Provided material ▸
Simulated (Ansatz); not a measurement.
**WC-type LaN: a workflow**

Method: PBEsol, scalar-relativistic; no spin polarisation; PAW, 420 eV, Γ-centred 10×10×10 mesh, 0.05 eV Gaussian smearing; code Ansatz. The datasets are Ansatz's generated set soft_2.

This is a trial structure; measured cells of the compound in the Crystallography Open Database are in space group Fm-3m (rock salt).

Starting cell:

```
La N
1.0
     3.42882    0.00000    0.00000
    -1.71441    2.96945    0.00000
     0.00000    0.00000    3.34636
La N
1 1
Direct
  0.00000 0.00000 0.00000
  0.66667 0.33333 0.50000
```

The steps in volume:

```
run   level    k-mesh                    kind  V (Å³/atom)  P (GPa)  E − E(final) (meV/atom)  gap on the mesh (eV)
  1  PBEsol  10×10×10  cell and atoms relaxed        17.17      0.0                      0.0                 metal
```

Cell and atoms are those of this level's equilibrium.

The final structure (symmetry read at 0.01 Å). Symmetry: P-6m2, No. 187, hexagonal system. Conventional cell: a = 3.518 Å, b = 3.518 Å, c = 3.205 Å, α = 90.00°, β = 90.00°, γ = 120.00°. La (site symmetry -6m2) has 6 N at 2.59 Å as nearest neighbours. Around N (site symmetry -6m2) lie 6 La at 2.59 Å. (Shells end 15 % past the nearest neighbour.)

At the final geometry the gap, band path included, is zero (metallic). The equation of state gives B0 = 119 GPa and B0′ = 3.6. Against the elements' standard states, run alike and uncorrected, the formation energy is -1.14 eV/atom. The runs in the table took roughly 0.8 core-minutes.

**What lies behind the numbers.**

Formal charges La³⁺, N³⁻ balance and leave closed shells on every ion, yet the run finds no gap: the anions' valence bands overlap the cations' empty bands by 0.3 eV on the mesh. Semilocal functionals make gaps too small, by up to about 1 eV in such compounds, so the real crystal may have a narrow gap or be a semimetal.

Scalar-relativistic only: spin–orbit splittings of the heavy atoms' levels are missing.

Work request ▸ Write out, from the lines above, only those from the line with "This is a trial" to the line with "Formal charges La³⁺, N³⁻", exactly as given, including the first and the last.

Task solution ▸
This is a trial structure; measured cells of the compound in the Crystallography Open Database are in space group Fm-3m (rock salt).

Starting cell:

```
La N
1.0
     3.42882    0.00000    0.00000
    -1.71441    2.96945    0.00000
     0.00000    0.00000    3.34636
La N
1 1
Direct
  0.00000 0.00000 0.00000
  0.66667 0.33333 0.50000
```

The steps in volume:

```
run   level    k-mesh                    kind  V (Å³/atom)  P (GPa)  E − E(final) (meV/atom)  gap on the mesh (eV)
  1  PBEsol  10×10×10  cell and atoms relaxed        17.17      0.0                      0.0                 metal
```

Cell and atoms are those of this level's equilibrium.

The final structure (symmetry read at 0.01 Å). Symmetry: P-6m2, No. 187, hexagonal system. Conventional cell: a = 3.518 Å, b = 3.518 Å, c = 3.205 Å, α = 90.00°, β = 90.00°, γ = 120.00°. La (site symmetry -6m2) has 6 N at 2.59 Å as nearest neighbours. Around N (site symmetry -6m2) lie 6 La at 2.59 Å. (Shells end 15 % past the nearest neighbour.)

At the final geometry the gap, band path included, is zero (metallic). The equation of state gives B0 = 119 GPa and B0′ = 3.6. Against the elements' standard states, run alike and uncorrected, the formation energy is -1.14 eV/atom. The runs in the table took roughly 0.8 core-minutes.

**What lies behind the numbers.**

Formal charges La³⁺, N³⁻ balance and leave closed shells on every ion, yet the run finds no gap: the anions' valence bands overlap the cations' empty bands by 0.3 eV on the mesh. Semilocal functionals make gaps too small, by up to about 1 eV in such compounds, so the real crystal may have a narrow gap or be a semimetal.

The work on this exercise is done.